## Required action
Restate exactly the lines from the top of the listing below to the line containing "# KCrF6Cs2, r2SCANh: a"; the remaining lines are not wanted.

________________________________________

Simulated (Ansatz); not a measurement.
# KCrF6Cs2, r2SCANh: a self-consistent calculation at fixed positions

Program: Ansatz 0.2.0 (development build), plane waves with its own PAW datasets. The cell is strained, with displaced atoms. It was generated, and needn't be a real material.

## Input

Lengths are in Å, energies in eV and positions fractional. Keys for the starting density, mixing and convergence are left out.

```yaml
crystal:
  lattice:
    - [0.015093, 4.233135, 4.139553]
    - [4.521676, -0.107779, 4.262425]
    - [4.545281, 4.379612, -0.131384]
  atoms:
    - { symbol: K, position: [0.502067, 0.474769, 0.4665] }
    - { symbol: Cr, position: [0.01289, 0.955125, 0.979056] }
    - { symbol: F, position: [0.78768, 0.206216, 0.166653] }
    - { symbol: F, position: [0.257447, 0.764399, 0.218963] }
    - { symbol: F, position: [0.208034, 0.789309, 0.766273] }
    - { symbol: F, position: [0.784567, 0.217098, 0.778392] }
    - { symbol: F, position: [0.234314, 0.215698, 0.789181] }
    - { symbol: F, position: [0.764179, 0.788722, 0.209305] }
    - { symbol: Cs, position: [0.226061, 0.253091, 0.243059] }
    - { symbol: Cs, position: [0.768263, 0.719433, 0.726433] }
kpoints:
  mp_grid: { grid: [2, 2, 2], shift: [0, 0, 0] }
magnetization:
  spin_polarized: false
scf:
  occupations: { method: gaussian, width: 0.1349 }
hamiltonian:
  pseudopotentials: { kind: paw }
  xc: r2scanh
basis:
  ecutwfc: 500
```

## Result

________________________________________

## Task output
Simulated (Ansatz); not a measurement.
# KCrF6Cs2, r2SCANh: a self-consistent calculation at fixed positions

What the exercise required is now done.